Data listing Start Marker

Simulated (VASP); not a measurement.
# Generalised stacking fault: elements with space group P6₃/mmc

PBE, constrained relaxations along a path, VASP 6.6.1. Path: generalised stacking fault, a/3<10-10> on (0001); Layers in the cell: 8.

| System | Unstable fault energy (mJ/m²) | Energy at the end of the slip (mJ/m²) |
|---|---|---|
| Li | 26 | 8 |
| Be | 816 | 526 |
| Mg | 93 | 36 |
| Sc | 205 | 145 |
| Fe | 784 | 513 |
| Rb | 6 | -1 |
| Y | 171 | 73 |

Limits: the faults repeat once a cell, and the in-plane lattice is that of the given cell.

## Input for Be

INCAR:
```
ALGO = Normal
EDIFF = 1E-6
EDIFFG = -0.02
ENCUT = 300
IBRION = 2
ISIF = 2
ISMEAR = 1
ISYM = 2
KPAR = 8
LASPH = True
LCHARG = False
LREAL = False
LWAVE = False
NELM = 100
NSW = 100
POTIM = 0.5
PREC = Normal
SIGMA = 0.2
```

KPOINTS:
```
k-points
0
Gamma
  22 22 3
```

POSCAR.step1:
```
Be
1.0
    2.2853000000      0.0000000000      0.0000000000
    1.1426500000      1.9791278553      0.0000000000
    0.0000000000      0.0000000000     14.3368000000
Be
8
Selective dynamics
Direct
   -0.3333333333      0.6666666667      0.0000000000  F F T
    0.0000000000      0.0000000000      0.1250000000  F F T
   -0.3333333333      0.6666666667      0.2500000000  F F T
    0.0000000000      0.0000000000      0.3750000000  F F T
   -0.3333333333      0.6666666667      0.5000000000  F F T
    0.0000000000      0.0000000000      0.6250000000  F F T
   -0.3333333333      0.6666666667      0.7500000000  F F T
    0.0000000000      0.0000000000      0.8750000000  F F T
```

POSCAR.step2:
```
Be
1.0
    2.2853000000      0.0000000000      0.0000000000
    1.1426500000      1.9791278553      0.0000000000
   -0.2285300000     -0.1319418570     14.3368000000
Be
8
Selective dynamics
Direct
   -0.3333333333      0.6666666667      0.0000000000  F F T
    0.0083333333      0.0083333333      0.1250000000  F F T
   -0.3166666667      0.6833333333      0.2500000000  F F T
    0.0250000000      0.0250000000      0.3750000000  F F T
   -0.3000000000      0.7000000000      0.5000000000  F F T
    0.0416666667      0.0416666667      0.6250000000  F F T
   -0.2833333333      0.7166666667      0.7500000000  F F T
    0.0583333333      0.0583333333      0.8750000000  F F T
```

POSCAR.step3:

Data listing End Marker

**Brief:**
Return, exactly as they stand, the lines from the start of the records above through the line with "PBE, constrained relaxations", both ends included, and no other lines.

**Answer space:**
Simulated (VASP); not a measurement.
# Generalised stacking fault: elements with space group P6₃/mmc

PBE, constrained relaxations along a path, VASP 6.6.1. Path: generalised stacking fault, a/3<10-10> on (0001); Layers in the cell: 8.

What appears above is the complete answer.